● Assignment
Copy the entries character for character.

*** Material shown Section Begins ***

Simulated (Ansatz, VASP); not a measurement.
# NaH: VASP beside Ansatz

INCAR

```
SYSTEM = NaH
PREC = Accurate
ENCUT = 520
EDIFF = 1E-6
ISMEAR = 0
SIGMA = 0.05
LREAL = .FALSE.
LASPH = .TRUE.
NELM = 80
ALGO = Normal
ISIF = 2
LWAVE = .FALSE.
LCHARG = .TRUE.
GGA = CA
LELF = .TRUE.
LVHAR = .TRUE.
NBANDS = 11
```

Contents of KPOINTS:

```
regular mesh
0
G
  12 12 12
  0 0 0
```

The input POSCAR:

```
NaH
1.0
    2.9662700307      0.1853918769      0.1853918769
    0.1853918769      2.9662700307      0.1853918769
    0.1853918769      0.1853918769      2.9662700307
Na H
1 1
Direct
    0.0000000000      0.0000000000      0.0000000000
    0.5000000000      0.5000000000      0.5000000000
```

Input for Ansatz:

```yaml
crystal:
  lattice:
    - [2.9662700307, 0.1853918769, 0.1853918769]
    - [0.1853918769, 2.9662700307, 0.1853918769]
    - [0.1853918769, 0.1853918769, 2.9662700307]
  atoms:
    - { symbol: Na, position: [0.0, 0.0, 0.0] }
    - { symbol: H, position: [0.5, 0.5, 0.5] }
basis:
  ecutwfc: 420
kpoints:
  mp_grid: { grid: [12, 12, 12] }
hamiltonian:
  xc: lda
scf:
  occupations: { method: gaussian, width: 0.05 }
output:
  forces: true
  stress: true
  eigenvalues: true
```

*** Material shown Section Ends ***

● Exercise result
Simulated (Ansatz, VASP); not a measurement.
# NaH: VASP beside Ansatz

INCAR

```
SYSTEM = NaH
PREC = Accurate
ENCUT = 520
EDIFF = 1E-6
ISMEAR = 0
SIGMA = 0.05
LREAL = .FALSE.
LASPH = .TRUE.
NELM = 80
ALGO = Normal
ISIF = 2
LWAVE = .FALSE.
LCHARG = .TRUE.
GGA = CA
LELF = .TRUE.
LVHAR = .TRUE.
NBANDS = 11
```

Contents of KPOINTS:

```
regular mesh
0
G
  12 12 12
  0 0 0
```

The input POSCAR:

```
NaH
1.0
    2.9662700307      0.1853918769      0.1853918769
    0.1853918769      2.9662700307      0.1853918769
    0.1853918769      0.1853918769      2.9662700307
Na H
1 1
Direct
    0.0000000000      0.0000000000      0.0000000000
    0.5000000000      0.5000000000      0.5000000000
```

Input for Ansatz:

```yaml
crystal:
  lattice:
    - [2.9662700307, 0.1853918769, 0.1853918769]
    - [0.1853918769, 2.9662700307, 0.1853918769]
    - [0.1853918769, 0.1853918769, 2.9662700307]
  atoms:
    - { symbol: Na, position: [0.0, 0.0, 0.0] }
    - { symbol: H, position: [0.5, 0.5, 0.5] }
basis:
  ecutwfc: 420
kpoints:
  mp_grid: { grid: [12, 12, 12] }
hamiltonian:
  xc: lda
scf:
  occupations: { method: gaussian, width: 0.05 }
output:
  forces: true
  stress: true
  eigenvalues: true
```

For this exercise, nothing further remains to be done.